- [Entries shown]:
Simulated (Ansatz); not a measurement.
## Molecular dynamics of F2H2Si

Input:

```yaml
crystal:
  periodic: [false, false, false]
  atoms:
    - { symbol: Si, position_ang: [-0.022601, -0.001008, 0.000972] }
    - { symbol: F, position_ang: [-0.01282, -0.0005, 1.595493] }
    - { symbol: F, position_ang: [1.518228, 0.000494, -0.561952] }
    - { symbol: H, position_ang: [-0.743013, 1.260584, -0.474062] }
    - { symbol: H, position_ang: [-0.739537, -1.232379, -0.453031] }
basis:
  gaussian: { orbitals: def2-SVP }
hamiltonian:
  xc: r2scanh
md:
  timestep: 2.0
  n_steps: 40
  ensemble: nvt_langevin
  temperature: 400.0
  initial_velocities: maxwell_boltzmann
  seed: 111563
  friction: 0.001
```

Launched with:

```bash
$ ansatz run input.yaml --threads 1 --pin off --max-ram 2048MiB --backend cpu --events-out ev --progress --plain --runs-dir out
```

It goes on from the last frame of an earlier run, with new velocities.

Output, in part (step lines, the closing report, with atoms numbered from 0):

- [Requirement]:
For this task, set down the entire listing word for word.

- [Written response]:
Simulated (Ansatz); not a measurement.
## Molecular dynamics of F2H2Si

Input:

```yaml
crystal:
  periodic: [false, false, false]
  atoms:
    - { symbol: Si, position_ang: [-0.022601, -0.001008, 0.000972] }
    - { symbol: F, position_ang: [-0.01282, -0.0005, 1.595493] }
    - { symbol: F, position_ang: [1.518228, 0.000494, -0.561952] }
    - { symbol: H, position_ang: [-0.743013, 1.260584, -0.474062] }
    - { symbol: H, position_ang: [-0.739537, -1.232379, -0.453031] }
basis:
  gaussian: { orbitals: def2-SVP }
hamiltonian:
  xc: r2scanh
md:
  timestep: 2.0
  n_steps: 40
  ensemble: nvt_langevin
  temperature: 400.0
  initial_velocities: maxwell_boltzmann
  seed: 111563
  friction: 0.001
```

Launched with:

```bash
$ ansatz run input.yaml --threads 1 --pin off --max-ram 2048MiB --backend cpu --events-out ev --progress --plain --runs-dir out
```

It goes on from the last frame of an earlier run, with new velocities.

Output, in part (step lines, the closing report, with atoms numbered from 0):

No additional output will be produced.